**Source data**.
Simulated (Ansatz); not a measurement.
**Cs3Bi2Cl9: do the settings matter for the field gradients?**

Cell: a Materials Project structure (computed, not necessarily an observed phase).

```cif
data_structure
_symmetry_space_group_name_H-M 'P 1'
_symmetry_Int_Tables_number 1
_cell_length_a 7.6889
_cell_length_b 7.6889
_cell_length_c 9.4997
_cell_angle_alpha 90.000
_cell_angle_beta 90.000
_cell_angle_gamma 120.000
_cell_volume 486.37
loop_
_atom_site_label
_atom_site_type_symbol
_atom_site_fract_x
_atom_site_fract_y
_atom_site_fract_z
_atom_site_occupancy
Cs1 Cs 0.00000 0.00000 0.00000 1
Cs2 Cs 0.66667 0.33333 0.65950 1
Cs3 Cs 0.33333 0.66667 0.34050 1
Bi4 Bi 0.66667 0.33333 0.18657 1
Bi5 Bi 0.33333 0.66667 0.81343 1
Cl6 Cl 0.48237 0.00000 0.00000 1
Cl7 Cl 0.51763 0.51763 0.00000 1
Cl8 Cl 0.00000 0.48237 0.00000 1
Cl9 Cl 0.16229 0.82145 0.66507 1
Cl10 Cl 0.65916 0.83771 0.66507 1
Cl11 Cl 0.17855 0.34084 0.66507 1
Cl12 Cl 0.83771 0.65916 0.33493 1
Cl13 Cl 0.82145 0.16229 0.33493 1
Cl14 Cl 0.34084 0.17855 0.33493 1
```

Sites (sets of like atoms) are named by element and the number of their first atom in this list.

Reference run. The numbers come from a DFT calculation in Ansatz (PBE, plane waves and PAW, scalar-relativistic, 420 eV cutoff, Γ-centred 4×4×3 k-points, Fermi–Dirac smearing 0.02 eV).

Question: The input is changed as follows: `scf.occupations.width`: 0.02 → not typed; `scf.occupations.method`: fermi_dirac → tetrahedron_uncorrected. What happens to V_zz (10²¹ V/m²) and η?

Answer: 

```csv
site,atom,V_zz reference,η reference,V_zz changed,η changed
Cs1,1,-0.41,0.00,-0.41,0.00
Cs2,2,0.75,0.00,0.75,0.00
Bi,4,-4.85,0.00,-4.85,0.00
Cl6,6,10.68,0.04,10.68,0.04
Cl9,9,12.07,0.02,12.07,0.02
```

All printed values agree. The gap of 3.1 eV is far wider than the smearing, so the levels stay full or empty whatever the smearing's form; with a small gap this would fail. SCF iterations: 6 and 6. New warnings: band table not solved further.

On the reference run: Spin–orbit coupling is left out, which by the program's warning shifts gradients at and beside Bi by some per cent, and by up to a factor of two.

**Requirement**. Please print the records above exactly from their first line. End with the line containing "All printed values", and include it.

**Worked solution**.
Simulated (Ansatz); not a measurement.
**Cs3Bi2Cl9: do the settings matter for the field gradients?**

Cell: a Materials Project structure (computed, not necessarily an observed phase).

```cif
data_structure
_symmetry_space_group_name_H-M 'P 1'
_symmetry_Int_Tables_number 1
_cell_length_a 7.6889
_cell_length_b 7.6889
_cell_length_c 9.4997
_cell_angle_alpha 90.000
_cell_angle_beta 90.000
_cell_angle_gamma 120.000
_cell_volume 486.37
loop_
_atom_site_label
_atom_site_type_symbol
_atom_site_fract_x
_atom_site_fract_y
_atom_site_fract_z
_atom_site_occupancy
Cs1 Cs 0.00000 0.00000 0.00000 1
Cs2 Cs 0.66667 0.33333 0.65950 1
Cs3 Cs 0.33333 0.66667 0.34050 1
Bi4 Bi 0.66667 0.33333 0.18657 1
Bi5 Bi 0.33333 0.66667 0.81343 1
Cl6 Cl 0.48237 0.00000 0.00000 1
Cl7 Cl 0.51763 0.51763 0.00000 1
Cl8 Cl 0.00000 0.48237 0.00000 1
Cl9 Cl 0.16229 0.82145 0.66507 1
Cl10 Cl 0.65916 0.83771 0.66507 1
Cl11 Cl 0.17855 0.34084 0.66507 1
Cl12 Cl 0.83771 0.65916 0.33493 1
Cl13 Cl 0.82145 0.16229 0.33493 1
Cl14 Cl 0.34084 0.17855 0.33493 1
```

Sites (sets of like atoms) are named by element and the number of their first atom in this list.

Reference run. The numbers come from a DFT calculation in Ansatz (PBE, plane waves and PAW, scalar-relativistic, 420 eV cutoff, Γ-centred 4×4×3 k-points, Fermi–Dirac smearing 0.02 eV).

Question: The input is changed as follows: `scf.occupations.width`: 0.02 → not typed; `scf.occupations.method`: fermi_dirac → tetrahedron_uncorrected. What happens to V_zz (10²¹ V/m²) and η?

Answer: 

```csv
site,atom,V_zz reference,η reference,V_zz changed,η changed
Cs1,1,-0.41,0.00,-0.41,0.00
Cs2,2,0.75,0.00,0.75,0.00
Bi,4,-4.85,0.00,-4.85,0.00
Cl6,6,10.68,0.04,10.68,0.04
Cl9,9,12.07,0.02,12.07,0.02
```

All printed values agree. The gap of 3.1 eV is far wider than the smearing, so the levels stay full or empty whatever the smearing's form; with a small gap this would fail. SCF iterations: 6 and 6. New warnings: band table not solved further.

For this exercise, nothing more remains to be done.